* WORK REQUEST *
Without leaving out a single line, copy the records exactly.

● ● ● ●
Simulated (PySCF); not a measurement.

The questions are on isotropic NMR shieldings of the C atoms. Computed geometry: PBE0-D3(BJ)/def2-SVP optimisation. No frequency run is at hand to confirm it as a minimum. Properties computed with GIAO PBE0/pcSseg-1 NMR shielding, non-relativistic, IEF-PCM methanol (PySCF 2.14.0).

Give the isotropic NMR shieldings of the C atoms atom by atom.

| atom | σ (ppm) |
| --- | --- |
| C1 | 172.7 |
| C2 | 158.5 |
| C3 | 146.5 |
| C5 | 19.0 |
● ● ● ●

* WRITTEN REPLY *
Simulated (PySCF); not a measurement.

The questions are on isotropic NMR shieldings of the C atoms. Computed geometry: PBE0-D3(BJ)/def2-SVP optimisation. No frequency run is at hand to confirm it as a minimum. Properties computed with GIAO PBE0/pcSseg-1 NMR shielding, non-relativistic, IEF-PCM methanol (PySCF 2.14.0).

Give the isotropic NMR shieldings of the C atoms atom by atom.

| atom | σ (ppm) |
| --- | --- |
| C1 | 172.7 |
| C2 | 158.5 |
| C3 | 146.5 |
| C5 | 19.0 |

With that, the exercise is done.